Restate word for word the lines of the records below, starting at the line that contains "List the bonds and their lengths." and ending at the line that contains "C3–H5 | 1.090 |", with both of those lines included and nothing else.

▶ [DATASET]:

╔══

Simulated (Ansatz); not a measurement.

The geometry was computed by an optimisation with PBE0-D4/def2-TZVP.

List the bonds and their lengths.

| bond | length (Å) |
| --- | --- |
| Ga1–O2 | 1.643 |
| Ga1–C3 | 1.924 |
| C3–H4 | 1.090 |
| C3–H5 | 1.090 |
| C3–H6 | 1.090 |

╚══

▶ [EXERCISE RESPONSE]:
List the bonds and their lengths.

| bond | length (Å) |
| --- | --- |
| Ga1–O2 | 1.643 |
| Ga1–C3 | 1.924 |
| C3–H4 | 1.090 |
| C3–H5 | 1.090 |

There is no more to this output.